## Information shown
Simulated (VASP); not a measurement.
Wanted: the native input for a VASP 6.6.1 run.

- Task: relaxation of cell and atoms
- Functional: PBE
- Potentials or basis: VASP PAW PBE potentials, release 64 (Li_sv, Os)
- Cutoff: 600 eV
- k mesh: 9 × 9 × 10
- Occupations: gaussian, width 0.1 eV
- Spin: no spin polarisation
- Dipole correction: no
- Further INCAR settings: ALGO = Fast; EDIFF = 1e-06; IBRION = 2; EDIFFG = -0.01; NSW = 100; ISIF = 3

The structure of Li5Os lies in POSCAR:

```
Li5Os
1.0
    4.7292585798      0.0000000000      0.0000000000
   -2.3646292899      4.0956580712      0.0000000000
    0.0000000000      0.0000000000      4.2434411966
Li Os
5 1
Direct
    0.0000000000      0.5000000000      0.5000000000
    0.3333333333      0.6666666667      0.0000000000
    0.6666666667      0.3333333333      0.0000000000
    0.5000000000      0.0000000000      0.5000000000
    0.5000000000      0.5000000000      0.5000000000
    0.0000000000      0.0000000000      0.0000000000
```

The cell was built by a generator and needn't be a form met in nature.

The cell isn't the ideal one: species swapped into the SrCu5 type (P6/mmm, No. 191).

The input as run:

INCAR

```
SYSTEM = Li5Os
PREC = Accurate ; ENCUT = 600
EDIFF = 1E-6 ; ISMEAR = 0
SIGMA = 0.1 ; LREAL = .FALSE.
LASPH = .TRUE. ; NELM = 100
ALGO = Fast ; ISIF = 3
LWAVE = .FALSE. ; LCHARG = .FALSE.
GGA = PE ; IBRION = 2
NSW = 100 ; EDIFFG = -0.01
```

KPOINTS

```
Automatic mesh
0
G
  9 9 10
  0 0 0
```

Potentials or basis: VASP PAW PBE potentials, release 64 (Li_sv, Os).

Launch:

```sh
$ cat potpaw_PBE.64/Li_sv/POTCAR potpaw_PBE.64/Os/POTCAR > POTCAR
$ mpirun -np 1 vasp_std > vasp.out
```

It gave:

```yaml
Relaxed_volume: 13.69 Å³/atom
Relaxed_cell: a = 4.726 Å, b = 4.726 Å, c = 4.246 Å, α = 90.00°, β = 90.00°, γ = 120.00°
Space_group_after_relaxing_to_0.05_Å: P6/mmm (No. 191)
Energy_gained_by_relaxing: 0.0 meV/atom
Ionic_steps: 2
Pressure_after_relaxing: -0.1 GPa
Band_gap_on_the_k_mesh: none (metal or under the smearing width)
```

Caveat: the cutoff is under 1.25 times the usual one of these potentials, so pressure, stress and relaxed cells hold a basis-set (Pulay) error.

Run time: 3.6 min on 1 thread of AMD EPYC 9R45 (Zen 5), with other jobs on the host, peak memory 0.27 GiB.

## Task item
Retype exactly the span of lines from the one with "- Occupations: gaussian, width 0.1 eV" through the one with "Caveat: the cutoff"; include both ends and omit the rest of the material.

## Task output
- Occupations: gaussian, width 0.1 eV
- Spin: no spin polarisation
- Dipole correction: no
- Further INCAR settings: ALGO = Fast; EDIFF = 1e-06; IBRION = 2; EDIFFG = -0.01; NSW = 100; ISIF = 3

The structure of Li5Os lies in POSCAR:

```
Li5Os
1.0
    4.7292585798      0.0000000000      0.0000000000
   -2.3646292899      4.0956580712      0.0000000000
    0.0000000000      0.0000000000      4.2434411966
Li Os
5 1
Direct
    0.0000000000      0.5000000000      0.5000000000
    0.3333333333      0.6666666667      0.0000000000
    0.6666666667      0.3333333333      0.0000000000
    0.5000000000      0.0000000000      0.5000000000
    0.5000000000      0.5000000000      0.5000000000
    0.0000000000      0.0000000000      0.0000000000
```

The cell was built by a generator and needn't be a form met in nature.

The cell isn't the ideal one: species swapped into the SrCu5 type (P6/mmm, No. 191).

The input as run:

INCAR

```
SYSTEM = Li5Os
PREC = Accurate ; ENCUT = 600
EDIFF = 1E-6 ; ISMEAR = 0
SIGMA = 0.1 ; LREAL = .FALSE.
LASPH = .TRUE. ; NELM = 100
ALGO = Fast ; ISIF = 3
LWAVE = .FALSE. ; LCHARG = .FALSE.
GGA = PE ; IBRION = 2
NSW = 100 ; EDIFFG = -0.01
```

KPOINTS

```
Automatic mesh
0
G
  9 9 10
  0 0 0
```

Potentials or basis: VASP PAW PBE potentials, release 64 (Li_sv, Os).

Launch:

```sh
$ cat potpaw_PBE.64/Li_sv/POTCAR potpaw_PBE.64/Os/POTCAR > POTCAR
$ mpirun -np 1 vasp_std > vasp.out
```

It gave:

```yaml
Relaxed_volume: 13.69 Å³/atom
Relaxed_cell: a = 4.726 Å, b = 4.726 Å, c = 4.246 Å, α = 90.00°, β = 90.00°, γ = 120.00°
Space_group_after_relaxing_to_0.05_Å: P6/mmm (No. 191)
Energy_gained_by_relaxing: 0.0 meV/atom
Ionic_steps: 2
Pressure_after_relaxing: -0.1 GPa
Band_gap_on_the_k_mesh: none (metal or under the smearing width)
```

Caveat: the cutoff is under 1.25 times the usual one of these potentials, so pressure, stress and relaxed cells hold a basis-set (Pulay) error.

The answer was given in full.